[Source material]
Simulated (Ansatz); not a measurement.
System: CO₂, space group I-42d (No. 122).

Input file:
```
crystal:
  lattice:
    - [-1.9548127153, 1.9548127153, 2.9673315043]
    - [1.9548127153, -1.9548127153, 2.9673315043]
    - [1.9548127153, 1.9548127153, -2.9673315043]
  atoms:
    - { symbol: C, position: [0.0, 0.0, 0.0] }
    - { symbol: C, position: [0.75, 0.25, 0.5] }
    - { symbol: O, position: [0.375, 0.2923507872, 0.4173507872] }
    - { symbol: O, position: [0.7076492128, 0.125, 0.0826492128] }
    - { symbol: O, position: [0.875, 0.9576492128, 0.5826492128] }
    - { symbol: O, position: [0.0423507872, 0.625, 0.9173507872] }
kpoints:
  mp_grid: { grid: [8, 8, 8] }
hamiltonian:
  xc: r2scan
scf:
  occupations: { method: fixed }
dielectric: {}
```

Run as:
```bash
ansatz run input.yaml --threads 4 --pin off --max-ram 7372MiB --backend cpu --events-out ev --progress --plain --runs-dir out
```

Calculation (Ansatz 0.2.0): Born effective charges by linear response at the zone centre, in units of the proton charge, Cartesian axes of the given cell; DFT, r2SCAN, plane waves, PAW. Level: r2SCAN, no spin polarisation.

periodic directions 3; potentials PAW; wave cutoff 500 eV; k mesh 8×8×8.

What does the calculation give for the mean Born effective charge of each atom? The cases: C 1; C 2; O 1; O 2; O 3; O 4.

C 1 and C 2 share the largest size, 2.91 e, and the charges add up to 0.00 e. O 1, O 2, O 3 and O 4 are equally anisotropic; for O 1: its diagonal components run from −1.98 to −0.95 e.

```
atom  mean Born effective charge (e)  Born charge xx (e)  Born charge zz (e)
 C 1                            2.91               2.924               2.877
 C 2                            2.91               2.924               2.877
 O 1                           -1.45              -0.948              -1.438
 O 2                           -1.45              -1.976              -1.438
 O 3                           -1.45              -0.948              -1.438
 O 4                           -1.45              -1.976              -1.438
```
[/Source material]

Work item:
From the material above, set down exactly the lines between the line holding "Calculation (Ansatz 0.2.0): Born" and the line holding "What does the", inclusive. Include nothing else.

Exercise answer:
Calculation (Ansatz 0.2.0): Born effective charges by linear response at the zone centre, in units of the proton charge, Cartesian axes of the given cell; DFT, r2SCAN, plane waves, PAW. Level: r2SCAN, no spin polarisation.

periodic directions 3; potentials PAW; wave cutoff 500 eV; k mesh 8×8×8.

What does the calculation give for the mean Born effective charge of each atom? The cases: C 1; C 2; O 1; O 2; O 3; O 4.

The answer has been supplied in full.